- [Available data]
......
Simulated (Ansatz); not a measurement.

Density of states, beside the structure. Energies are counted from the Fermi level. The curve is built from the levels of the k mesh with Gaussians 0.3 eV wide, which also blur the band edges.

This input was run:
......

- [Requirement]
The whole listing above should be copied out exactly.

- [Solution]
Simulated (Ansatz); not a measurement.

Density of states, beside the structure. Energies are counted from the Fermi level. The curve is built from the levels of the k mesh with Gaussians 0.3 eV wide, which also blur the band edges.

This input was run:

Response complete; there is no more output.